Data provided:
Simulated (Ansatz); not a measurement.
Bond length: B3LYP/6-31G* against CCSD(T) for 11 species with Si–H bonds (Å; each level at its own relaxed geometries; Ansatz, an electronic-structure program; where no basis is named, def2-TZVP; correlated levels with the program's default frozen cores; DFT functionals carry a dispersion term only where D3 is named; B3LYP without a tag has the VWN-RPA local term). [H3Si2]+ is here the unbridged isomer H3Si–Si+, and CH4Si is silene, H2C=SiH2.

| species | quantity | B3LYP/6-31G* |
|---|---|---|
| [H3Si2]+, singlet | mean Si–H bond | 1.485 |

Work request: Recreate the listing word for word, omitting nothing.

Result:
Simulated (Ansatz); not a measurement.
Bond length: B3LYP/6-31G* against CCSD(T) for 11 species with Si–H bonds (Å; each level at its own relaxed geometries; Ansatz, an electronic-structure program; where no basis is named, def2-TZVP; correlated levels with the program's default frozen cores; DFT functionals carry a dispersion term only where D3 is named; B3LYP without a tag has the VWN-RPA local term). [H3Si2]+ is here the unbridged isomer H3Si–Si+, and CH4Si is silene, H2C=SiH2.

| species | quantity | B3LYP/6-31G* |
|---|---|---|
| [H3Si2]+, singlet | mean Si–H bond | 1.485 |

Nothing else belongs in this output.